**Work task:** The records below need to be copied in full. Match them exactly.

**Data for review:**

--------------------------------------------------

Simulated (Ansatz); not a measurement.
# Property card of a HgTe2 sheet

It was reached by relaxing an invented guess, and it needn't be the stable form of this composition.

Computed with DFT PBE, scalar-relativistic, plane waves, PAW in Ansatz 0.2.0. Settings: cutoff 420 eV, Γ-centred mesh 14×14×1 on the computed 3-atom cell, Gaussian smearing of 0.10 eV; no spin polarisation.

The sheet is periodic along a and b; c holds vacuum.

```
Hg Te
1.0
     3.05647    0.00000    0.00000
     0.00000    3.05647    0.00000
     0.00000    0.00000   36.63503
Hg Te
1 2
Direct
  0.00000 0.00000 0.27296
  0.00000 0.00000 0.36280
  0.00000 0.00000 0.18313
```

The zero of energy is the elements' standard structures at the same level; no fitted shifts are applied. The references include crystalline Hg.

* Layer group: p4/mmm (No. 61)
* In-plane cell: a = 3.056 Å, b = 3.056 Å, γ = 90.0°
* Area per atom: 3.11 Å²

--------------------------------------------------

**Task result:**
Simulated (Ansatz); not a measurement.
# Property card of a HgTe2 sheet

It was reached by relaxing an invented guess, and it needn't be the stable form of this composition.

Computed with DFT PBE, scalar-relativistic, plane waves, PAW in Ansatz 0.2.0. Settings: cutoff 420 eV, Γ-centred mesh 14×14×1 on the computed 3-atom cell, Gaussian smearing of 0.10 eV; no spin polarisation.

The sheet is periodic along a and b; c holds vacuum.

```
Hg Te
1.0
     3.05647    0.00000    0.00000
     0.00000    3.05647    0.00000
     0.00000    0.00000   36.63503
Hg Te
1 2
Direct
  0.00000 0.00000 0.27296
  0.00000 0.00000 0.36280
  0.00000 0.00000 0.18313
```

The zero of energy is the elements' standard structures at the same level; no fitted shifts are applied. The references include crystalline Hg.

* Layer group: p4/mmm (No. 61)
* In-plane cell: a = 3.056 Å, b = 3.056 Å, γ = 90.0°
* Area per atom: 3.11 Å²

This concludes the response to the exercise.